----- Information -----
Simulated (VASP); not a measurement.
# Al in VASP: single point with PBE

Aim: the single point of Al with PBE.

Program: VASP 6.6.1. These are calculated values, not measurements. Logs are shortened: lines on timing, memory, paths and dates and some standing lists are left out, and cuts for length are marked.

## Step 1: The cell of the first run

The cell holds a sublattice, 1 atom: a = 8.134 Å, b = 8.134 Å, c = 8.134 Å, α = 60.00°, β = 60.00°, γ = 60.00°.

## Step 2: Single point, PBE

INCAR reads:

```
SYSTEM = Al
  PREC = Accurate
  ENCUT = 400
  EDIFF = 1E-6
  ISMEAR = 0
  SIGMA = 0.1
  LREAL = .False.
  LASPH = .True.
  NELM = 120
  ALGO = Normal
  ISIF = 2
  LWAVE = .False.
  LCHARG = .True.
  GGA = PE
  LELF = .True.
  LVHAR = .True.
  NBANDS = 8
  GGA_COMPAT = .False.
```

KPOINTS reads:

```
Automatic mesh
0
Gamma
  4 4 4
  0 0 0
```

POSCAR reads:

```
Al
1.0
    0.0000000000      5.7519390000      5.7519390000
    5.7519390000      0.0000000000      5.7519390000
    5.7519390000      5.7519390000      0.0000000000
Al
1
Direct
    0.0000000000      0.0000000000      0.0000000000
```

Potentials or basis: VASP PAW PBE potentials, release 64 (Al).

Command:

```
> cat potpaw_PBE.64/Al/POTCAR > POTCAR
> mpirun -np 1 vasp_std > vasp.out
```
-----

Work request: Would you be able to transcribe every line of the data exactly?

Response area:
Simulated (VASP); not a measurement.
# Al in VASP: single point with PBE

Aim: the single point of Al with PBE.

Program: VASP 6.6.1. These are calculated values, not measurements. Logs are shortened: lines on timing, memory, paths and dates and some standing lists are left out, and cuts for length are marked.

## Step 1: The cell of the first run

The cell holds a sublattice, 1 atom: a = 8.134 Å, b = 8.134 Å, c = 8.134 Å, α = 60.00°, β = 60.00°, γ = 60.00°.

## Step 2: Single point, PBE

INCAR reads:

```
SYSTEM = Al
  PREC = Accurate
  ENCUT = 400
  EDIFF = 1E-6
  ISMEAR = 0
  SIGMA = 0.1
  LREAL = .False.
  LASPH = .True.
  NELM = 120
  ALGO = Normal
  ISIF = 2
  LWAVE = .False.
  LCHARG = .True.
  GGA = PE
  LELF = .True.
  LVHAR = .True.
  NBANDS = 8
  GGA_COMPAT = .False.
```

KPOINTS reads:

```
Automatic mesh
0
Gamma
  4 4 4
  0 0 0
```

POSCAR reads:

```
Al
1.0
    0.0000000000      5.7519390000      5.7519390000
    5.7519390000      0.0000000000      5.7519390000
    5.7519390000      5.7519390000      0.0000000000
Al
1
Direct
    0.0000000000      0.0000000000      0.0000000000
```

Potentials or basis: VASP PAW PBE potentials, release 64 (Al).

Command:

```
> cat potpaw_PBE.64/Al/POTCAR > POTCAR
> mpirun -np 1 vasp_std > vasp.out
```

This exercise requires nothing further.